_Required action_
With the records below as your source, retype each line exactly from the top down to the line that contains "-1.41 %, in agreement.", and include that line.

_Data provided_
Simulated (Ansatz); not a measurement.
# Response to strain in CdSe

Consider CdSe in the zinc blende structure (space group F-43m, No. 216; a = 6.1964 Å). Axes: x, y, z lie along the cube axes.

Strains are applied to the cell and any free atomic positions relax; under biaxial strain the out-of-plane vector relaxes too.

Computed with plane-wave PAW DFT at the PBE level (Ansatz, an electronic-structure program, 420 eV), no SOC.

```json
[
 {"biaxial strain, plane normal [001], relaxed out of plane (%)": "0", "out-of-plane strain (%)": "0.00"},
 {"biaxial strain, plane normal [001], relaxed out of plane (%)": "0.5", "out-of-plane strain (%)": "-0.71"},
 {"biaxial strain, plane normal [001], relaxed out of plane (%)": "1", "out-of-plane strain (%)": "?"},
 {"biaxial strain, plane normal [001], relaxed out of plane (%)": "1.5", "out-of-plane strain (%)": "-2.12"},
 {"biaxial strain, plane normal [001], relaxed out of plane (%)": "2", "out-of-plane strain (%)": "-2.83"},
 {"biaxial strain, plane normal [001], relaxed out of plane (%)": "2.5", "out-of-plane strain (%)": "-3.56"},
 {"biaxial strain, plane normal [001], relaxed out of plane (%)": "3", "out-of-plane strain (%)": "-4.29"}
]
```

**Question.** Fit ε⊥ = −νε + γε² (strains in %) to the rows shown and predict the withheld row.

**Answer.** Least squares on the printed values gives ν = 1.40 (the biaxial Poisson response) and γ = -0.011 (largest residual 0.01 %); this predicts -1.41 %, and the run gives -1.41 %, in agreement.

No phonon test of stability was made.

_Expected answer_
Simulated (Ansatz); not a measurement.
# Response to strain in CdSe

Consider CdSe in the zinc blende structure (space group F-43m, No. 216; a = 6.1964 Å). Axes: x, y, z lie along the cube axes.

Strains are applied to the cell and any free atomic positions relax; under biaxial strain the out-of-plane vector relaxes too.

Computed with plane-wave PAW DFT at the PBE level (Ansatz, an electronic-structure program, 420 eV), no SOC.

```json
[
 {"biaxial strain, plane normal [001], relaxed out of plane (%)": "0", "out-of-plane strain (%)": "0.00"},
 {"biaxial strain, plane normal [001], relaxed out of plane (%)": "0.5", "out-of-plane strain (%)": "-0.71"},
 {"biaxial strain, plane normal [001], relaxed out of plane (%)": "1", "out-of-plane strain (%)": "?"},
 {"biaxial strain, plane normal [001], relaxed out of plane (%)": "1.5", "out-of-plane strain (%)": "-2.12"},
 {"biaxial strain, plane normal [001], relaxed out of plane (%)": "2", "out-of-plane strain (%)": "-2.83"},
 {"biaxial strain, plane normal [001], relaxed out of plane (%)": "2.5", "out-of-plane strain (%)": "-3.56"},
 {"biaxial strain, plane normal [001], relaxed out of plane (%)": "3", "out-of-plane strain (%)": "-4.29"}
]
```

**Question.** Fit ε⊥ = −νε + γε² (strains in %) to the rows shown and predict the withheld row.

**Answer.** Least squares on the printed values gives ν = 1.40 (the biaxial Poisson response) and γ = -0.011 (largest residual 0.01 %); this predicts -1.41 %, and the run gives -1.41 %, in agreement.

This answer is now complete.